* Action item: Give back exactly the lines of the entries below from the line with "The run above" to the line with "These changes also", inclusive, and only those.

* Excerpted records:
+--

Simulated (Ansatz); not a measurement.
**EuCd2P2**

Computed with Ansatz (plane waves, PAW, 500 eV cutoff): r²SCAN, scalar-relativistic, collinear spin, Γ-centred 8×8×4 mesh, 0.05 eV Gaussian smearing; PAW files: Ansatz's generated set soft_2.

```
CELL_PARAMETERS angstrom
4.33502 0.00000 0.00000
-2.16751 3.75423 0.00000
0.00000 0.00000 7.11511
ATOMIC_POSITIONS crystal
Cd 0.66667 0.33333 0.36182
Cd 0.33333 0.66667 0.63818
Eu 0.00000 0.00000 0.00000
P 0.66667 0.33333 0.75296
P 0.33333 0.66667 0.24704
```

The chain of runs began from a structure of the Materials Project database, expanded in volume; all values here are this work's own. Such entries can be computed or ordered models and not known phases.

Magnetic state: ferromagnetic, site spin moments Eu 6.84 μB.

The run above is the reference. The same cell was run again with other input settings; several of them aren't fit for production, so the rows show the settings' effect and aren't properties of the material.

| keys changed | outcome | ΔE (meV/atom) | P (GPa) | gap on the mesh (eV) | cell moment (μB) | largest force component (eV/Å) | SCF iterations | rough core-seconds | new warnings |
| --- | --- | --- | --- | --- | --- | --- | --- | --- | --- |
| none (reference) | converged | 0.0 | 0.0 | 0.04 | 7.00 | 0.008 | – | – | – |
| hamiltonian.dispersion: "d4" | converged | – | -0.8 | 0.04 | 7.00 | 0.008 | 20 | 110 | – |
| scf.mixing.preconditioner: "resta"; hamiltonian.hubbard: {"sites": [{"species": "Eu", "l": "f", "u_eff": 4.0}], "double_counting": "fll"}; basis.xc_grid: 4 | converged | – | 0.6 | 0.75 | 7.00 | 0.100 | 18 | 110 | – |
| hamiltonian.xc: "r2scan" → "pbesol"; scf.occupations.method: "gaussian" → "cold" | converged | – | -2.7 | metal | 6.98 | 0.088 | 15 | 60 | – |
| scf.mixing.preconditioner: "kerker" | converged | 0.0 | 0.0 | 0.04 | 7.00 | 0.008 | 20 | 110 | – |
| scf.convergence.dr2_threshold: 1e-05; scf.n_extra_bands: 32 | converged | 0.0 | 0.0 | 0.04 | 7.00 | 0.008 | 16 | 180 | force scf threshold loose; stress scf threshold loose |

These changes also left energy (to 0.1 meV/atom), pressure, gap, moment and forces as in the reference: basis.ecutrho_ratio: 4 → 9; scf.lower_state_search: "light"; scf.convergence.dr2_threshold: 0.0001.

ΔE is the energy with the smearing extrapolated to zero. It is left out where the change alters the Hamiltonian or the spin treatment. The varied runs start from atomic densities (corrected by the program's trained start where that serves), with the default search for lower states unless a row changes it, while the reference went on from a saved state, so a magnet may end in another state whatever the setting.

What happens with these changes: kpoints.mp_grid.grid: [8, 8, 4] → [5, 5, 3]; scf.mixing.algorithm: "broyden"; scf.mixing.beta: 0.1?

+--

* Written reply:
The run above is the reference. The same cell was run again with other input settings; several of them aren't fit for production, so the rows show the settings' effect and aren't properties of the material.

| keys changed | outcome | ΔE (meV/atom) | P (GPa) | gap on the mesh (eV) | cell moment (μB) | largest force component (eV/Å) | SCF iterations | rough core-seconds | new warnings |
| --- | --- | --- | --- | --- | --- | --- | --- | --- | --- |
| none (reference) | converged | 0.0 | 0.0 | 0.04 | 7.00 | 0.008 | – | – | – |
| hamiltonian.dispersion: "d4" | converged | – | -0.8 | 0.04 | 7.00 | 0.008 | 20 | 110 | – |
| scf.mixing.preconditioner: "resta"; hamiltonian.hubbard: {"sites": [{"species": "Eu", "l": "f", "u_eff": 4.0}], "double_counting": "fll"}; basis.xc_grid: 4 | converged | – | 0.6 | 0.75 | 7.00 | 0.100 | 18 | 110 | – |
| hamiltonian.xc: "r2scan" → "pbesol"; scf.occupations.method: "gaussian" → "cold" | converged | – | -2.7 | metal | 6.98 | 0.088 | 15 | 60 | – |
| scf.mixing.preconditioner: "kerker" | converged | 0.0 | 0.0 | 0.04 | 7.00 | 0.008 | 20 | 110 | – |
| scf.convergence.dr2_threshold: 1e-05; scf.n_extra_bands: 32 | converged | 0.0 | 0.0 | 0.04 | 7.00 | 0.008 | 16 | 180 | force scf threshold loose; stress scf threshold loose |

These changes also left energy (to 0.1 meV/atom), pressure, gap, moment and forces as in the reference: basis.ecutrho_ratio: 4 → 9; scf.lower_state_search: "light"; scf.convergence.dr2_threshold: 0.0001.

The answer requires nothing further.